» **Supplied data**:
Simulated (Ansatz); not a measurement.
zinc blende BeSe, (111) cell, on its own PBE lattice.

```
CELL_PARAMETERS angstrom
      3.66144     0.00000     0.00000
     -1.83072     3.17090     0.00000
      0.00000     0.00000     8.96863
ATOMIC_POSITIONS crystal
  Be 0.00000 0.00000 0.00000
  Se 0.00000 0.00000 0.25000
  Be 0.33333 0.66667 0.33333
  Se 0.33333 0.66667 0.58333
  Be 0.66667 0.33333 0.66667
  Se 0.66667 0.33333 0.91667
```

» **Assignment**:
Copy out the data shown above in full. Match it exactly.

» **Task answer**:
Simulated (Ansatz); not a measurement.
zinc blende BeSe, (111) cell, on its own PBE lattice.

```
CELL_PARAMETERS angstrom
      3.66144     0.00000     0.00000
     -1.83072     3.17090     0.00000
      0.00000     0.00000     8.96863
ATOMIC_POSITIONS crystal
  Be 0.00000 0.00000 0.00000
  Se 0.00000 0.00000 0.25000
  Be 0.33333 0.66667 0.33333
  Se 0.33333 0.66667 0.58333
  Be 0.66667 0.33333 0.66667
  Se 0.66667 0.33333 0.91667
```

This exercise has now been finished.